**Given entries:**
▶

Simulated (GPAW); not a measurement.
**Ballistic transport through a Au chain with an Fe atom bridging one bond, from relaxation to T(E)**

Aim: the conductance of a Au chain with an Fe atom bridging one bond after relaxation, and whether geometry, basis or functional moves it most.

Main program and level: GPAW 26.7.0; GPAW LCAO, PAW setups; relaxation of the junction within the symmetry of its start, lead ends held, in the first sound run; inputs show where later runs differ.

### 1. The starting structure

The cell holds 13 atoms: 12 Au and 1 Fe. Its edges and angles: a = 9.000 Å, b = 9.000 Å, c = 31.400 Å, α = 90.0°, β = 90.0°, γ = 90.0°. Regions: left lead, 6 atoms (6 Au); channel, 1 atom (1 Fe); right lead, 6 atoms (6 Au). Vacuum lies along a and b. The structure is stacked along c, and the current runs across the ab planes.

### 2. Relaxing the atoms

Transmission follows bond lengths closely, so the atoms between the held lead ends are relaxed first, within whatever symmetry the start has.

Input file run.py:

◀

**Requirement:** Retype exactly the lines of the data above, starting at its first line and finishing with the line that has "Transmission follows bond" in it.

**Answer section:**
Simulated (GPAW); not a measurement.
**Ballistic transport through a Au chain with an Fe atom bridging one bond, from relaxation to T(E)**

Aim: the conductance of a Au chain with an Fe atom bridging one bond after relaxation, and whether geometry, basis or functional moves it most.

Main program and level: GPAW 26.7.0; GPAW LCAO, PAW setups; relaxation of the junction within the symmetry of its start, lead ends held, in the first sound run; inputs show where later runs differ.

### 1. The starting structure

The cell holds 13 atoms: 12 Au and 1 Fe. Its edges and angles: a = 9.000 Å, b = 9.000 Å, c = 31.400 Å, α = 90.0°, β = 90.0°, γ = 90.0°. Regions: left lead, 6 atoms (6 Au); channel, 1 atom (1 Fe); right lead, 6 atoms (6 Au). Vacuum lies along a and b. The structure is stacked along c, and the current runs across the ab planes.

### 2. Relaxing the atoms

Transmission follows bond lengths closely, so the atoms between the held lead ends are relaxed first, within whatever symmetry the start has.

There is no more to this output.